#### INFORMATION PROVIDED ####
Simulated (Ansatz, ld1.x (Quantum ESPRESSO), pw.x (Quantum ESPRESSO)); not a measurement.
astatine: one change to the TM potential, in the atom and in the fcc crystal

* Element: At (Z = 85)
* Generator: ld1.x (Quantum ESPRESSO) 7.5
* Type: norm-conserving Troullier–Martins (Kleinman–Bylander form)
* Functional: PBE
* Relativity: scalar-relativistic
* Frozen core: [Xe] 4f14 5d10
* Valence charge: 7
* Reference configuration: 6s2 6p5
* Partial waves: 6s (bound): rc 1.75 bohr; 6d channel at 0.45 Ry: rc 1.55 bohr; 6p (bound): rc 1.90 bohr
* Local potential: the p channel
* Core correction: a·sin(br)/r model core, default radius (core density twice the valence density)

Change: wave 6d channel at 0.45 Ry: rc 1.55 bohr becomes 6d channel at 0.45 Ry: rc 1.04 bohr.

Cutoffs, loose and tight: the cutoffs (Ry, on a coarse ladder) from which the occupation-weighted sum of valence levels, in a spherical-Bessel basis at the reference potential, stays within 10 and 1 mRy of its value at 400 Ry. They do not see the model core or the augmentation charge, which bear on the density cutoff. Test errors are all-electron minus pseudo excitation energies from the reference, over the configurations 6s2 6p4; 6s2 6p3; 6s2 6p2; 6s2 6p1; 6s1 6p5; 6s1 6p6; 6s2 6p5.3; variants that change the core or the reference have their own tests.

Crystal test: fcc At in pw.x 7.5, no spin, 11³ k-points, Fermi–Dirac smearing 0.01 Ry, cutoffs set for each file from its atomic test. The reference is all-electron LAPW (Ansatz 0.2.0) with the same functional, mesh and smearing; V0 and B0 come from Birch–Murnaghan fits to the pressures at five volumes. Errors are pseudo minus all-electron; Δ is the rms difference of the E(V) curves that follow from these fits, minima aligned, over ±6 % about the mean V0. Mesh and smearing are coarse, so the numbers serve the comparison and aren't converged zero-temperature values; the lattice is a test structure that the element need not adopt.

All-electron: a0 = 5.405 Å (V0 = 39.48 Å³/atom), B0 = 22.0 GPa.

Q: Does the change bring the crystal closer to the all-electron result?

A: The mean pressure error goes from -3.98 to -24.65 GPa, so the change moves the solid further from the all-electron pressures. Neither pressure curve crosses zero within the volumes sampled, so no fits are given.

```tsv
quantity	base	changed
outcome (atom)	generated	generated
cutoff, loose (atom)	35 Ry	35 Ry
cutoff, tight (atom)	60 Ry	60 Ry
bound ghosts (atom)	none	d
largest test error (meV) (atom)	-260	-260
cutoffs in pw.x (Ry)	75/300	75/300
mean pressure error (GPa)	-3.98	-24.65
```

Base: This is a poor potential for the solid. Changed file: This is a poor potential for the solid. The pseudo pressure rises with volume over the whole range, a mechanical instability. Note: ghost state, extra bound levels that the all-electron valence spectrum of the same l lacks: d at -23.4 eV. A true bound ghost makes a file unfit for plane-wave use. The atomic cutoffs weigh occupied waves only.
####

__WORK ITEM__
From the line that has "rc 1.90 bohr" through the line that has "Change: wave 6d", copy every line exactly as it appears above, and leave out all others.

__RESPONSE AREA__
* Partial waves: 6s (bound): rc 1.75 bohr; 6d channel at 0.45 Ry: rc 1.55 bohr; 6p (bound): rc 1.90 bohr
* Local potential: the p channel
* Core correction: a·sin(br)/r model core, default radius (core density twice the valence density)

Change: wave 6d channel at 0.45 Ry: rc 1.55 bohr becomes 6d channel at 0.45 Ry: rc 1.04 bohr.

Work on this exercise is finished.